• Assignment: Beneath this instruction is a listing. Transcribe from it only the stretch from the line with "Atom | Electrons |" through the line with "4.03 | 0.00 |", both end lines included, exactly as written.

• Supplied records:
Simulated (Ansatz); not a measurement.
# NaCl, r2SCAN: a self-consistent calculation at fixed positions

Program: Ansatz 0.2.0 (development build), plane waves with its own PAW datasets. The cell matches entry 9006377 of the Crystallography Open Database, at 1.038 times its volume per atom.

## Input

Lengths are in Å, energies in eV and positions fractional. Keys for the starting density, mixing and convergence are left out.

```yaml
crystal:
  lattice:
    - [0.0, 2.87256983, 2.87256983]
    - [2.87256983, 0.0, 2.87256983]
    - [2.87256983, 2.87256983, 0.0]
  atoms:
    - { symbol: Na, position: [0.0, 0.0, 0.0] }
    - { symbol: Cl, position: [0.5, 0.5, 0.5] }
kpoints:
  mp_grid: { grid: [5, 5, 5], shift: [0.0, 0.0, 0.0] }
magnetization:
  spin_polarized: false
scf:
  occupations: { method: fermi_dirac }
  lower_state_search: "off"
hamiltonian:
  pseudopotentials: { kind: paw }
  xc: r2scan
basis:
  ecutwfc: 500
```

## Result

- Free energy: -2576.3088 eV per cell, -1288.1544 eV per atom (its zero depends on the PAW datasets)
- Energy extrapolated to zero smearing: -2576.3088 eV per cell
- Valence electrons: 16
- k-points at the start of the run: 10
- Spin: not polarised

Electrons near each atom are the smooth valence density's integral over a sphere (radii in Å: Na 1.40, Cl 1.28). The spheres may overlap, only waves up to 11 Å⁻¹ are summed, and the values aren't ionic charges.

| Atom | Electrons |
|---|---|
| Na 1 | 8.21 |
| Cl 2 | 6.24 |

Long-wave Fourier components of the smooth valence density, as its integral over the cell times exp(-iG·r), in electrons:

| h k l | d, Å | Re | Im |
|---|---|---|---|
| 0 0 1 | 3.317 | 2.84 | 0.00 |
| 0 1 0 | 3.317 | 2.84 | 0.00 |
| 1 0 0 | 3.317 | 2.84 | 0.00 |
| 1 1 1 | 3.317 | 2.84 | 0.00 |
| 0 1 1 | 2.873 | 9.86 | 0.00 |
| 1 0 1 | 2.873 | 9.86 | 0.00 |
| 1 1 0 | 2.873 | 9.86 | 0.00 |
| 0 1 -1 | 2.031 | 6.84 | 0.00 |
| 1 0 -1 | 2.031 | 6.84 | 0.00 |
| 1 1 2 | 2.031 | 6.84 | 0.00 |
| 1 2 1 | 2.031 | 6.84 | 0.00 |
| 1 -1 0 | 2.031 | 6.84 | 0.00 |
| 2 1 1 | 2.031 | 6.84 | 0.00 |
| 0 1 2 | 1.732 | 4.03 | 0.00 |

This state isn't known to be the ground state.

• Answer area:
| Atom | Electrons |
|---|---|
| Na 1 | 8.21 |
| Cl 2 | 6.24 |

Long-wave Fourier components of the smooth valence density, as its integral over the cell times exp(-iG·r), in electrons:

| h k l | d, Å | Re | Im |
|---|---|---|---|
| 0 0 1 | 3.317 | 2.84 | 0.00 |
| 0 1 0 | 3.317 | 2.84 | 0.00 |
| 1 0 0 | 3.317 | 2.84 | 0.00 |
| 1 1 1 | 3.317 | 2.84 | 0.00 |
| 0 1 1 | 2.873 | 9.86 | 0.00 |
| 1 0 1 | 2.873 | 9.86 | 0.00 |
| 1 1 0 | 2.873 | 9.86 | 0.00 |
| 0 1 -1 | 2.031 | 6.84 | 0.00 |
| 1 0 -1 | 2.031 | 6.84 | 0.00 |
| 1 1 2 | 2.031 | 6.84 | 0.00 |
| 1 2 1 | 2.031 | 6.84 | 0.00 |
| 1 -1 0 | 2.031 | 6.84 | 0.00 |
| 2 1 1 | 2.031 | 6.84 | 0.00 |
| 0 1 2 | 1.732 | 4.03 | 0.00 |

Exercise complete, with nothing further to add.